◆ **Requirement**:
Set out the listing word for word. End with the line that contains "- CCSD(T)/def2-TZVPP + ΔMP2(QZVPP), reaction".

<<<<

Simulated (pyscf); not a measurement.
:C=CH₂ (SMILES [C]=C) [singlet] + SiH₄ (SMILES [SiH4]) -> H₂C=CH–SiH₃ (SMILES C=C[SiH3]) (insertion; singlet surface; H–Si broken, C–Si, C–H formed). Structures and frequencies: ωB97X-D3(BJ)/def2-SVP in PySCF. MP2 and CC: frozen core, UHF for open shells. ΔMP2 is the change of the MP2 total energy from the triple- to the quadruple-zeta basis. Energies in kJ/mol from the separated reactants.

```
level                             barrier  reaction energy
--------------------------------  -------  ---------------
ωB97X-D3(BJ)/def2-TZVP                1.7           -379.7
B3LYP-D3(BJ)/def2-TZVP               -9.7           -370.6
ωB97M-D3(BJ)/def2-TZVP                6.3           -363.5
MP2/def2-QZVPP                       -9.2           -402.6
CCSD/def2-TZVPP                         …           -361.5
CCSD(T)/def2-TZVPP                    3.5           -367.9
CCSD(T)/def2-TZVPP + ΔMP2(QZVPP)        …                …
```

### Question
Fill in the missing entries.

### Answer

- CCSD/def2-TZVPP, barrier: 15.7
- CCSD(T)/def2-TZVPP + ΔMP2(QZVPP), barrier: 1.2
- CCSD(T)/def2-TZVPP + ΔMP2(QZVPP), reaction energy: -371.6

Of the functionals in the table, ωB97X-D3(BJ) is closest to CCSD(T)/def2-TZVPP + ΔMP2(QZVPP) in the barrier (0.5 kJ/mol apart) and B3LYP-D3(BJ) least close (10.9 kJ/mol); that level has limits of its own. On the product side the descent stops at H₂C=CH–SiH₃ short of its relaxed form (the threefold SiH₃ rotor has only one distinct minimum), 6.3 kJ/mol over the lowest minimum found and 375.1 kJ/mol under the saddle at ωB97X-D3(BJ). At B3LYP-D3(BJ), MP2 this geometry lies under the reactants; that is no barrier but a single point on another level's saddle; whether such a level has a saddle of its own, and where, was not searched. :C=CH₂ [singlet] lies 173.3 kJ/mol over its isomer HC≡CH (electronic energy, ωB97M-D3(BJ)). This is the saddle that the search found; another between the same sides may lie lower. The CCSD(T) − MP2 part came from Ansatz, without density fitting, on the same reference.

>>>>

◆ **Response box**:
Simulated (pyscf); not a measurement.
:C=CH₂ (SMILES [C]=C) [singlet] + SiH₄ (SMILES [SiH4]) -> H₂C=CH–SiH₃ (SMILES C=C[SiH3]) (insertion; singlet surface; H–Si broken, C–Si, C–H formed). Structures and frequencies: ωB97X-D3(BJ)/def2-SVP in PySCF. MP2 and CC: frozen core, UHF for open shells. ΔMP2 is the change of the MP2 total energy from the triple- to the quadruple-zeta basis. Energies in kJ/mol from the separated reactants.

```
level                             barrier  reaction energy
--------------------------------  -------  ---------------
ωB97X-D3(BJ)/def2-TZVP                1.7           -379.7
B3LYP-D3(BJ)/def2-TZVP               -9.7           -370.6
ωB97M-D3(BJ)/def2-TZVP                6.3           -363.5
MP2/def2-QZVPP                       -9.2           -402.6
CCSD/def2-TZVPP                         …           -361.5
CCSD(T)/def2-TZVPP                    3.5           -367.9
CCSD(T)/def2-TZVPP + ΔMP2(QZVPP)        …                …
```

### Question
Fill in the missing entries.

### Answer

- CCSD/def2-TZVPP, barrier: 15.7
- CCSD(T)/def2-TZVPP + ΔMP2(QZVPP), barrier: 1.2
- CCSD(T)/def2-TZVPP + ΔMP2(QZVPP), reaction energy: -371.6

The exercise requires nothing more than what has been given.